◆ REQUIREMENT
Copy precisely the first line of the material below and every later line, stopping with the line that contains "Ansatz 0.2.0; DFT".

◆ ◆ ◆ ◆ ◆ ◆ ◆

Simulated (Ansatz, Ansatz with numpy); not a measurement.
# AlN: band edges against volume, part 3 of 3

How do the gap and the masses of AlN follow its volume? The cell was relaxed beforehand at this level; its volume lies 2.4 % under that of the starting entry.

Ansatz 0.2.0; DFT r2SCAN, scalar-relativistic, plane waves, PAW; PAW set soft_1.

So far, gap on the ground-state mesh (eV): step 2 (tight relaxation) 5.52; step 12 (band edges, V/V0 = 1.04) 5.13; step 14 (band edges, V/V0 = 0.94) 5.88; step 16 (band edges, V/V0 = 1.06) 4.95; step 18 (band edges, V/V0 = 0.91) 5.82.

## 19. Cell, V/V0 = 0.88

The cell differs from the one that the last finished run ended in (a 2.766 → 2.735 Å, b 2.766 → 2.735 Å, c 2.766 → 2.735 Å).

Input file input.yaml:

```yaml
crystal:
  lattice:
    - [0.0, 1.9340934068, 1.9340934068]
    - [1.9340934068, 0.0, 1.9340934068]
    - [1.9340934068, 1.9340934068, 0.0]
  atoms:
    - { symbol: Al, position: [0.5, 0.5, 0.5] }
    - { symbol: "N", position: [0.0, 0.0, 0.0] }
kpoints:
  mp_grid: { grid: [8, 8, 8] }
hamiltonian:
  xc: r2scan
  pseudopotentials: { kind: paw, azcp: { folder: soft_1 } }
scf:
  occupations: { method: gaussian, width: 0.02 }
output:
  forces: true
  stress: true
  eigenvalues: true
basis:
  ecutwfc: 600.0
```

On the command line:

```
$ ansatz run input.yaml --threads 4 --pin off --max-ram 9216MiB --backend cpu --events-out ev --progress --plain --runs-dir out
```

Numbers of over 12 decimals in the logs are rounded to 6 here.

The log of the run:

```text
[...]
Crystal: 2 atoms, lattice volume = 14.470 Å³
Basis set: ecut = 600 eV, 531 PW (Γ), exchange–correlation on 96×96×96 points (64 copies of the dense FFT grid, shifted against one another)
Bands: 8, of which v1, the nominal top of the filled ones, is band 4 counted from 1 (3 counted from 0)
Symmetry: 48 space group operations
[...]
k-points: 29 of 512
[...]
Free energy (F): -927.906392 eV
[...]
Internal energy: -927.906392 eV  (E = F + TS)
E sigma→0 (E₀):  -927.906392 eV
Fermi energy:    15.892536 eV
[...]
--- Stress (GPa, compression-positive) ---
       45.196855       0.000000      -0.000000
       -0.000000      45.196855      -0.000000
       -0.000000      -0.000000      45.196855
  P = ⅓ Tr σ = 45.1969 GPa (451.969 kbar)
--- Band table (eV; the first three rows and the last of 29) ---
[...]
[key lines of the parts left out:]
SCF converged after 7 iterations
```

◆ ◆ ◆ ◆ ◆ ◆ ◆

◆ REPLY
Simulated (Ansatz, Ansatz with numpy); not a measurement.
# AlN: band edges against volume, part 3 of 3

How do the gap and the masses of AlN follow its volume? The cell was relaxed beforehand at this level; its volume lies 2.4 % under that of the starting entry.

Ansatz 0.2.0; DFT r2SCAN, scalar-relativistic, plane waves, PAW; PAW set soft_1.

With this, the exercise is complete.